==== Entries shown

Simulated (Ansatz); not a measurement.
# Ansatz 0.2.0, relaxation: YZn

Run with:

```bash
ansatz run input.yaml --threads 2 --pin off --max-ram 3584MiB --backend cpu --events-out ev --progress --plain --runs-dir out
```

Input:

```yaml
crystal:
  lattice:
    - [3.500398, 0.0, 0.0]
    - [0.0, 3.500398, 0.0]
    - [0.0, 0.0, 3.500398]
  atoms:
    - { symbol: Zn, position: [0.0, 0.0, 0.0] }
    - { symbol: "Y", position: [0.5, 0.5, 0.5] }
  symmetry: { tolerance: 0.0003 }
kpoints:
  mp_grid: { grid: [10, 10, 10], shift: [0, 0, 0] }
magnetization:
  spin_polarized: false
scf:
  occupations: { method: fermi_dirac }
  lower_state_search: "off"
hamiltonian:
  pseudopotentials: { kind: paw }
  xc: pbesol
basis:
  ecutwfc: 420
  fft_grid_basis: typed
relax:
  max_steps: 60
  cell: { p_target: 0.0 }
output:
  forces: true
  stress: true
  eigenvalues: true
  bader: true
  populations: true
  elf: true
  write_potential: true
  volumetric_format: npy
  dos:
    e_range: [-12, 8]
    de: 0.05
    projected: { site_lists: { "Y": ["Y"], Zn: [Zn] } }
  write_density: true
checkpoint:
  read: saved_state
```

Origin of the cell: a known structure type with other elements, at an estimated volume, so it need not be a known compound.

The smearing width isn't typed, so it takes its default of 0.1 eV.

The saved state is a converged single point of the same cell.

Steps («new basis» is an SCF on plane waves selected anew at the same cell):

========

◆ **Activity**
The answer should consist of the lines from the first line of the entries through the line with "The saved state", copied exactly.

◆ **Answer section**
Simulated (Ansatz); not a measurement.
# Ansatz 0.2.0, relaxation: YZn

Run with:

```bash
ansatz run input.yaml --threads 2 --pin off --max-ram 3584MiB --backend cpu --events-out ev --progress --plain --runs-dir out
```

Input:

```yaml
crystal:
  lattice:
    - [3.500398, 0.0, 0.0]
    - [0.0, 3.500398, 0.0]
    - [0.0, 0.0, 3.500398]
  atoms:
    - { symbol: Zn, position: [0.0, 0.0, 0.0] }
    - { symbol: "Y", position: [0.5, 0.5, 0.5] }
  symmetry: { tolerance: 0.0003 }
kpoints:
  mp_grid: { grid: [10, 10, 10], shift: [0, 0, 0] }
magnetization:
  spin_polarized: false
scf:
  occupations: { method: fermi_dirac }
  lower_state_search: "off"
hamiltonian:
  pseudopotentials: { kind: paw }
  xc: pbesol
basis:
  ecutwfc: 420
  fft_grid_basis: typed
relax:
  max_steps: 60
  cell: { p_target: 0.0 }
output:
  forces: true
  stress: true
  eigenvalues: true
  bader: true
  populations: true
  elf: true
  write_potential: true
  volumetric_format: npy
  dos:
    e_range: [-12, 8]
    de: 0.05
    projected: { site_lists: { "Y": ["Y"], Zn: [Zn] } }
  write_density: true
checkpoint:
  read: saved_state
```

Origin of the cell: a known structure type with other elements, at an estimated volume, so it need not be a known compound.

The smearing width isn't typed, so it takes its default of 0.1 eV.

The saved state is a converged single point of the same cell.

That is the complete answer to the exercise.